* **Assignment**
Please print the records below exactly as they are.

********************

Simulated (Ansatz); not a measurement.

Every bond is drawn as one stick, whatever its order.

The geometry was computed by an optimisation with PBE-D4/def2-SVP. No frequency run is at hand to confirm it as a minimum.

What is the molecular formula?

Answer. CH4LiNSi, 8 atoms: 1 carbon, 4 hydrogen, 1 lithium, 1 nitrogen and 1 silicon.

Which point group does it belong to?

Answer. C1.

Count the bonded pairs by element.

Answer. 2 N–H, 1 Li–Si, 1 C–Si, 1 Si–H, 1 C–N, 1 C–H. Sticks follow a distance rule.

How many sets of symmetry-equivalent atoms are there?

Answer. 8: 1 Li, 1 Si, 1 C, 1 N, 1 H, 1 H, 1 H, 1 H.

********************

* **Result**
Simulated (Ansatz); not a measurement.

Every bond is drawn as one stick, whatever its order.

The geometry was computed by an optimisation with PBE-D4/def2-SVP. No frequency run is at hand to confirm it as a minimum.

What is the molecular formula?

Answer. CH4LiNSi, 8 atoms: 1 carbon, 4 hydrogen, 1 lithium, 1 nitrogen and 1 silicon.

Which point group does it belong to?

Answer. C1.

Count the bonded pairs by element.

Answer. 2 N–H, 1 Li–Si, 1 C–Si, 1 Si–H, 1 C–N, 1 C–H. Sticks follow a distance rule.

How many sets of symmetry-equivalent atoms are there?

Answer. 8: 1 Li, 1 Si, 1 C, 1 N, 1 H, 1 H, 1 H, 1 H.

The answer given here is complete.